- Opening Delimiter -

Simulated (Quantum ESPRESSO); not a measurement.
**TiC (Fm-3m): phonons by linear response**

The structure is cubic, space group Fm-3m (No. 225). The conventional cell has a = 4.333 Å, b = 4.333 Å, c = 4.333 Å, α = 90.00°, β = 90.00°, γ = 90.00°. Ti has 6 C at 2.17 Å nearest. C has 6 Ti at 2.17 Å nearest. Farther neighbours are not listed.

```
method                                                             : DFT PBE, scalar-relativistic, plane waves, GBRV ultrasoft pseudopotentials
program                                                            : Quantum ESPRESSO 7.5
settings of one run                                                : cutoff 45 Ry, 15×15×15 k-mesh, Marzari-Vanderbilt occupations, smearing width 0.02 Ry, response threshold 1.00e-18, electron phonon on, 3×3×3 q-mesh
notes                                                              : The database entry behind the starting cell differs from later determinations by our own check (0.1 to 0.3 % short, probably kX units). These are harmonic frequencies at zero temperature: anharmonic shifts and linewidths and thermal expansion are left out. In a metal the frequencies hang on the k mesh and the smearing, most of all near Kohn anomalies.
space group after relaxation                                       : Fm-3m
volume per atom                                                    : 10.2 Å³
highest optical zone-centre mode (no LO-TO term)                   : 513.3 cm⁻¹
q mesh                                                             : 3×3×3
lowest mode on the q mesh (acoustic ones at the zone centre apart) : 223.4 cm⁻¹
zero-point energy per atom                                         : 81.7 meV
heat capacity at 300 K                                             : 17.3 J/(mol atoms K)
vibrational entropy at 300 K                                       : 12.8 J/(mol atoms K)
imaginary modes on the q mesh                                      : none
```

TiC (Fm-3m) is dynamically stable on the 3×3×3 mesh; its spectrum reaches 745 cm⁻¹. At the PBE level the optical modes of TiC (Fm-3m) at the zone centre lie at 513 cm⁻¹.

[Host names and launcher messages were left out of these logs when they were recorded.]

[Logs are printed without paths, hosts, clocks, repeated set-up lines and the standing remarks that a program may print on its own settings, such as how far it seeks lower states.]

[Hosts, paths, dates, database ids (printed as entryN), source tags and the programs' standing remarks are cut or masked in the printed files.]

- Closing Delimiter -

** Work instruction **
Without changing anything, quote the lines from the top of the data to the line that contains "by linear response**", including that line.

** Your solution **
Simulated (Quantum ESPRESSO); not a measurement.
**TiC (Fm-3m): phonons by linear response**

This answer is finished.